_Task item_
Taking the entries below from the top, restate each line exactly and end with the line containing "One Br2 a cell".

_Data to examine_
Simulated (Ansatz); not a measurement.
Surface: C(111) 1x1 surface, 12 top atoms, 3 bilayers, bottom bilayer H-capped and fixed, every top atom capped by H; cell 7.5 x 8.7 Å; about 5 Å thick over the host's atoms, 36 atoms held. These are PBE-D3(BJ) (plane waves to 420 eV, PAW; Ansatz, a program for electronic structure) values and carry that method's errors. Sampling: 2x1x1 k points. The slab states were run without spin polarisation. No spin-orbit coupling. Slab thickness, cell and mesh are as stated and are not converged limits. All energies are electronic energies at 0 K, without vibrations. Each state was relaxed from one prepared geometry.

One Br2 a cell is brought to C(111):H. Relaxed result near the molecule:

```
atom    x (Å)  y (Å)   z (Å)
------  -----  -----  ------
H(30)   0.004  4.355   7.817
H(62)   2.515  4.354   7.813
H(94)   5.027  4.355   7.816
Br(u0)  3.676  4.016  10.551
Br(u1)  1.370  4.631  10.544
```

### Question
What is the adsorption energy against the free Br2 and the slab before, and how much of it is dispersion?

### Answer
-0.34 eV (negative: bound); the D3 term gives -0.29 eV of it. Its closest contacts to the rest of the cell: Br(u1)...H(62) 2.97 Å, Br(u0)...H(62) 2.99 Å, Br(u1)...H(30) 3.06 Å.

_Written solution_
Simulated (Ansatz); not a measurement.
Surface: C(111) 1x1 surface, 12 top atoms, 3 bilayers, bottom bilayer H-capped and fixed, every top atom capped by H; cell 7.5 x 8.7 Å; about 5 Å thick over the host's atoms, 36 atoms held. These are PBE-D3(BJ) (plane waves to 420 eV, PAW; Ansatz, a program for electronic structure) values and carry that method's errors. Sampling: 2x1x1 k points. The slab states were run without spin polarisation. No spin-orbit coupling. Slab thickness, cell and mesh are as stated and are not converged limits. All energies are electronic energies at 0 K, without vibrations. Each state was relaxed from one prepared geometry.

One Br2 a cell is brought to C(111):H. Relaxed result near the molecule:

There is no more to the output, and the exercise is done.